■ Data extract

== Segment start ==

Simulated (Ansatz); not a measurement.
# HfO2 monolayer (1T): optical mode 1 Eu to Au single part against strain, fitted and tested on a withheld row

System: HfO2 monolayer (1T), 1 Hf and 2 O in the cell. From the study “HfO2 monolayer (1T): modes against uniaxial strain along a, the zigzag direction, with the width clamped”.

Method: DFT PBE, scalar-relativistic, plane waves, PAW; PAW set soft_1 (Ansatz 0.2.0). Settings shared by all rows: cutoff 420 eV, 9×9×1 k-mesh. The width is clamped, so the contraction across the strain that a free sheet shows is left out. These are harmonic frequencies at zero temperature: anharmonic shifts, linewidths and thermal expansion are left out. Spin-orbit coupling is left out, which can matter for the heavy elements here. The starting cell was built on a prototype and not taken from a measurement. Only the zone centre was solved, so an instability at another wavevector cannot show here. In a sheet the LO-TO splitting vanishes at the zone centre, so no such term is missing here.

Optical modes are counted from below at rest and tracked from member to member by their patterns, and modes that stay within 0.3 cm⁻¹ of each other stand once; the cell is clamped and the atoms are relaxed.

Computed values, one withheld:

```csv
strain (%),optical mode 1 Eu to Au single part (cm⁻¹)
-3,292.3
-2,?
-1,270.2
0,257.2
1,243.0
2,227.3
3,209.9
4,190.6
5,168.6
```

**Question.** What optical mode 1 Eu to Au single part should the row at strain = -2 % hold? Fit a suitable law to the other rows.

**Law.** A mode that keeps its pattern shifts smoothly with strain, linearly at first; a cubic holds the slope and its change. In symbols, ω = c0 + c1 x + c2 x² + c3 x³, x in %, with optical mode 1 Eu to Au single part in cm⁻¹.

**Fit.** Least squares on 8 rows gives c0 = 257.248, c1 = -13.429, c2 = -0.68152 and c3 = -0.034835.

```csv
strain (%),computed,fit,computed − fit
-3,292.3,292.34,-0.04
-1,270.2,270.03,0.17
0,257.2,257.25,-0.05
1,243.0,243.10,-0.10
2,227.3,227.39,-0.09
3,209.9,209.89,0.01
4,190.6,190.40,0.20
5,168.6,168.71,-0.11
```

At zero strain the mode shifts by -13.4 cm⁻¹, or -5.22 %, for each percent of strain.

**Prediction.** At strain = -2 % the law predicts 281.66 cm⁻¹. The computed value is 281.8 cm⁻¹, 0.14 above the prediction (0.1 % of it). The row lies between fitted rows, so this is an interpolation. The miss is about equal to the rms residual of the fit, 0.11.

== Segment end ==

Repeat exactly, and only, the run of lines from the start of the material above through the line that holds "System: HfO2 monolayer".

■ Expected answer
Simulated (Ansatz); not a measurement.
# HfO2 monolayer (1T): optical mode 1 Eu to Au single part against strain, fitted and tested on a withheld row

System: HfO2 monolayer (1T), 1 Hf and 2 O in the cell. From the study “HfO2 monolayer (1T): modes against uniaxial strain along a, the zigzag direction, with the width clamped”.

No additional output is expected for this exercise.